WORK REQUEST: Type out every line of the data again, exactly.

____________
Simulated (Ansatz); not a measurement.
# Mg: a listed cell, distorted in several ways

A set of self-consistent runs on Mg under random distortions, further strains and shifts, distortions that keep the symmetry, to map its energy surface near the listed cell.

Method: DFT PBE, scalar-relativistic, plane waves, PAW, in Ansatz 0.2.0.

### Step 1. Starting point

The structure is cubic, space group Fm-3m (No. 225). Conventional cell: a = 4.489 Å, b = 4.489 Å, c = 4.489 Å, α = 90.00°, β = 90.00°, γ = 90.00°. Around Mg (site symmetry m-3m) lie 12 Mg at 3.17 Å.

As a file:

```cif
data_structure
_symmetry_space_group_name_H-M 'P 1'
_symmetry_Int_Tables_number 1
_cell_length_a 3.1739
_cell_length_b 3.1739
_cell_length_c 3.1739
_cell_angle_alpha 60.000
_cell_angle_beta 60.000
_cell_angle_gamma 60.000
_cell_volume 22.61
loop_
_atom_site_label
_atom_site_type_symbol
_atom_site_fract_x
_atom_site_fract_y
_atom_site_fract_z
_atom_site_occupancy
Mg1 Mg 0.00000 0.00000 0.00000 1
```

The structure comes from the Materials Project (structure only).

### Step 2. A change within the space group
____________

EXPECTED ANSWER:
Simulated (Ansatz); not a measurement.
# Mg: a listed cell, distorted in several ways

A set of self-consistent runs on Mg under random distortions, further strains and shifts, distortions that keep the symmetry, to map its energy surface near the listed cell.

Method: DFT PBE, scalar-relativistic, plane waves, PAW, in Ansatz 0.2.0.

### Step 1. Starting point

The structure is cubic, space group Fm-3m (No. 225). Conventional cell: a = 4.489 Å, b = 4.489 Å, c = 4.489 Å, α = 90.00°, β = 90.00°, γ = 90.00°. Around Mg (site symmetry m-3m) lie 12 Mg at 3.17 Å.

As a file:

```cif
data_structure
_symmetry_space_group_name_H-M 'P 1'
_symmetry_Int_Tables_number 1
_cell_length_a 3.1739
_cell_length_b 3.1739
_cell_length_c 3.1739
_cell_angle_alpha 60.000
_cell_angle_beta 60.000
_cell_angle_gamma 60.000
_cell_volume 22.61
loop_
_atom_site_label
_atom_site_type_symbol
_atom_site_fract_x
_atom_site_fract_y
_atom_site_fract_z
_atom_site_occupancy
Mg1 Mg 0.00000 0.00000 0.00000 1
```

The structure comes from the Materials Project (structure only).

### Step 2. A change within the space group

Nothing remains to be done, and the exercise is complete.